Assigned task:
Every line below must be given again exactly.

Provided data:
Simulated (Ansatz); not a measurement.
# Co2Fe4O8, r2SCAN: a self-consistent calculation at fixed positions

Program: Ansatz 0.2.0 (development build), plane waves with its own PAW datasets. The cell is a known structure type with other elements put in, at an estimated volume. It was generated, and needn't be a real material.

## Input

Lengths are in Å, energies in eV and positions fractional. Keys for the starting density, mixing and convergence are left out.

Problem solution:
Simulated (Ansatz); not a measurement.
# Co2Fe4O8, r2SCAN: a self-consistent calculation at fixed positions

Program: Ansatz 0.2.0 (development build), plane waves with its own PAW datasets. The cell is a known structure type with other elements put in, at an estimated volume. It was generated, and needn't be a real material.

## Input

Lengths are in Å, energies in eV and positions fractional. Keys for the starting density, mixing and convergence are left out.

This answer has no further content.